Exactly as written, output each of the entries below.

====

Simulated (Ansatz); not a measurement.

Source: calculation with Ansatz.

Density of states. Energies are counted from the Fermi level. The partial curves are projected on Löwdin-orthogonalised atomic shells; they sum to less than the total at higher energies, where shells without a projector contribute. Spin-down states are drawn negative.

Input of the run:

====

Worked solution »
Simulated (Ansatz); not a measurement.

Source: calculation with Ansatz.

Density of states. Energies are counted from the Fermi level. The partial curves are projected on Löwdin-orthogonalised atomic shells; they sum to less than the total at higher energies, where shells without a projector contribute. Spin-down states are drawn negative.

Input of the run:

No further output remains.